# Work instruction
Below are lines of data; restate word for word those running from the line containing "Constants: k_B = 1.380649e-23" to the line containing "## Total rate Gamma", inclusive, and no others.

++++

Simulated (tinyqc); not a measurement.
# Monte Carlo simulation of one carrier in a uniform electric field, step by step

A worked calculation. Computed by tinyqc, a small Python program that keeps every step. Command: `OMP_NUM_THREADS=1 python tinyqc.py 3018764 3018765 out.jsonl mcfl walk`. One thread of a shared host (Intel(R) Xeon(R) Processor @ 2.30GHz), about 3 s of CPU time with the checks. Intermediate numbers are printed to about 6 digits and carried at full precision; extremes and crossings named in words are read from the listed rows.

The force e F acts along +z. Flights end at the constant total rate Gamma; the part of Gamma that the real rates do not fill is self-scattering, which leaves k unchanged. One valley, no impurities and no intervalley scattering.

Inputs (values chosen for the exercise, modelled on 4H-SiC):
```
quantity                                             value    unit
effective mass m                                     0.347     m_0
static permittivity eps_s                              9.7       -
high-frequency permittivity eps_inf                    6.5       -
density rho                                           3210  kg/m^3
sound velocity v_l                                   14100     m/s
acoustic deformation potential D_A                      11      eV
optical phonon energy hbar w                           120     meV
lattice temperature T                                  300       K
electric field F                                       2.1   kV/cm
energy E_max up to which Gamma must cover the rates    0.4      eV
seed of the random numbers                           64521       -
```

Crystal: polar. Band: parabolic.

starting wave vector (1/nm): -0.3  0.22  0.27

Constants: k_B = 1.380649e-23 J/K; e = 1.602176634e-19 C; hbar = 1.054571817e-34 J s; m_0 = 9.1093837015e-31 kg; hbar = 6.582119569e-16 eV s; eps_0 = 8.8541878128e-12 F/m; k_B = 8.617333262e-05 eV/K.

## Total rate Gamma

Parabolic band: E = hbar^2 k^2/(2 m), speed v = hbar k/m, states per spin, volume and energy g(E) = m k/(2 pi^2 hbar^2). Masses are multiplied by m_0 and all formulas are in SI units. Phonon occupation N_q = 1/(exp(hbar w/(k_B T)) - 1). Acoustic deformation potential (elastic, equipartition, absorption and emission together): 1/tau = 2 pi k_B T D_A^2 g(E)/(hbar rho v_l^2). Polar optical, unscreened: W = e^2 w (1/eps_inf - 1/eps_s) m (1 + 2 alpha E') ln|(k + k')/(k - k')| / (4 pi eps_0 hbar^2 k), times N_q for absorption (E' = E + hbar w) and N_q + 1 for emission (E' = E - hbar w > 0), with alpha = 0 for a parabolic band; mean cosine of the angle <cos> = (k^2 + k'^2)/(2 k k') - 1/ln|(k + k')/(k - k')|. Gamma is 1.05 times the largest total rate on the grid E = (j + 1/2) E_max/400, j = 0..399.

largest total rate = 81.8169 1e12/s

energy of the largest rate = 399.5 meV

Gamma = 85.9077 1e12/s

++++

# Task answer
Constants: k_B = 1.380649e-23 J/K; e = 1.602176634e-19 C; hbar = 1.054571817e-34 J s; m_0 = 9.1093837015e-31 kg; hbar = 6.582119569e-16 eV s; eps_0 = 8.8541878128e-12 F/m; k_B = 8.617333262e-05 eV/K.

## Total rate Gamma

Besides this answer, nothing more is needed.